START Extracted information
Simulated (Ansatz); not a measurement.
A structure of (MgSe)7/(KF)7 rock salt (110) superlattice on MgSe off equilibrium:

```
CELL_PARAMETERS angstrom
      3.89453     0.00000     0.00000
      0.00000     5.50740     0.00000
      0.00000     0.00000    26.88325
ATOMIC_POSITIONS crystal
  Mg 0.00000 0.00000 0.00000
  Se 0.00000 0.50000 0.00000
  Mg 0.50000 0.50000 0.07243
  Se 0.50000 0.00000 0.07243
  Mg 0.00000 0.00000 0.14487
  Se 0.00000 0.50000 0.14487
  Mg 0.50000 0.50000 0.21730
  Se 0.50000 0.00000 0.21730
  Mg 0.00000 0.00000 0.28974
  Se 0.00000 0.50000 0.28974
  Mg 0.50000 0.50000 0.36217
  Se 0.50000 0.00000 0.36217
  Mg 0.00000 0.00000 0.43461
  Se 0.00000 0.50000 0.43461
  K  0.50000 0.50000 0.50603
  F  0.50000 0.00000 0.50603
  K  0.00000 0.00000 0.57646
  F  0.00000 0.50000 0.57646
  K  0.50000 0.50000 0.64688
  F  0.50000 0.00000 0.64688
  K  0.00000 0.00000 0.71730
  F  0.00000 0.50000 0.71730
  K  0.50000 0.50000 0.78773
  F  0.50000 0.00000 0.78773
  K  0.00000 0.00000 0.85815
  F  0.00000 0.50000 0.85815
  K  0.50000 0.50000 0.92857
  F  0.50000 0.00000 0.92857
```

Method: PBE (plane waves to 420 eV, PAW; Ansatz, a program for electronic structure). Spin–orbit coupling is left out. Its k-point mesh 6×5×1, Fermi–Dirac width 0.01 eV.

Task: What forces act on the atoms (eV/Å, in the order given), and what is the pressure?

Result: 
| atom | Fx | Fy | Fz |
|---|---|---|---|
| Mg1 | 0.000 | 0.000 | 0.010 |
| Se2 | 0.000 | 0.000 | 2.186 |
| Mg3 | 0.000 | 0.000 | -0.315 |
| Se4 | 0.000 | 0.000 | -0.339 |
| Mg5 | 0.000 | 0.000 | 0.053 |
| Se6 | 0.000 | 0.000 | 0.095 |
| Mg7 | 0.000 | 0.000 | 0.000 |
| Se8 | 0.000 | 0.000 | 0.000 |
END Extracted information

### Requirement:
Print, unaltered, every line from the beginning of the material down to the line with "Fx | Fy | Fz |".

### Exercise result:
Simulated (Ansatz); not a measurement.
A structure of (MgSe)7/(KF)7 rock salt (110) superlattice on MgSe off equilibrium:

```
CELL_PARAMETERS angstrom
      3.89453     0.00000     0.00000
      0.00000     5.50740     0.00000
      0.00000     0.00000    26.88325
ATOMIC_POSITIONS crystal
  Mg 0.00000 0.00000 0.00000
  Se 0.00000 0.50000 0.00000
  Mg 0.50000 0.50000 0.07243
  Se 0.50000 0.00000 0.07243
  Mg 0.00000 0.00000 0.14487
  Se 0.00000 0.50000 0.14487
  Mg 0.50000 0.50000 0.21730
  Se 0.50000 0.00000 0.21730
  Mg 0.00000 0.00000 0.28974
  Se 0.00000 0.50000 0.28974
  Mg 0.50000 0.50000 0.36217
  Se 0.50000 0.00000 0.36217
  Mg 0.00000 0.00000 0.43461
  Se 0.00000 0.50000 0.43461
  K  0.50000 0.50000 0.50603
  F  0.50000 0.00000 0.50603
  K  0.00000 0.00000 0.57646
  F  0.00000 0.50000 0.57646
  K  0.50000 0.50000 0.64688
  F  0.50000 0.00000 0.64688
  K  0.00000 0.00000 0.71730
  F  0.00000 0.50000 0.71730
  K  0.50000 0.50000 0.78773
  F  0.50000 0.00000 0.78773
  K  0.00000 0.00000 0.85815
  F  0.00000 0.50000 0.85815
  K  0.50000 0.50000 0.92857
  F  0.50000 0.00000 0.92857
```

Method: PBE (plane waves to 420 eV, PAW; Ansatz, a program for electronic structure). Spin–orbit coupling is left out. Its k-point mesh 6×5×1, Fermi–Dirac width 0.01 eV.

Task: What forces act on the atoms (eV/Å, in the order given), and what is the pressure?

Result: 
| atom | Fx | Fy | Fz |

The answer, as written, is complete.